— Work task —
Exactly the lines from the top of the records below through the one containing "## How far a" must be set down, with no line added or dropped.

— Data extracts —
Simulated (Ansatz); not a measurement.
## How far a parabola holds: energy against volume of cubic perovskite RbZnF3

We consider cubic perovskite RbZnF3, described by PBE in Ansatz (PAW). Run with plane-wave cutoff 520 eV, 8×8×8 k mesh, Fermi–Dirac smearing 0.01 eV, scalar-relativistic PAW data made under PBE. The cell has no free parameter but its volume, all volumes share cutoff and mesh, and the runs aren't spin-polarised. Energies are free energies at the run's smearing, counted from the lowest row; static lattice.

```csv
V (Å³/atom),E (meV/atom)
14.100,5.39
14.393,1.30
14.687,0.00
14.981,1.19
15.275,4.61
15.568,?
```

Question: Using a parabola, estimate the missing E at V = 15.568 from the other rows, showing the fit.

— Solution —
Simulated (Ansatz); not a measurement.
## How far a parabola holds: energy against volume of cubic perovskite RbZnF3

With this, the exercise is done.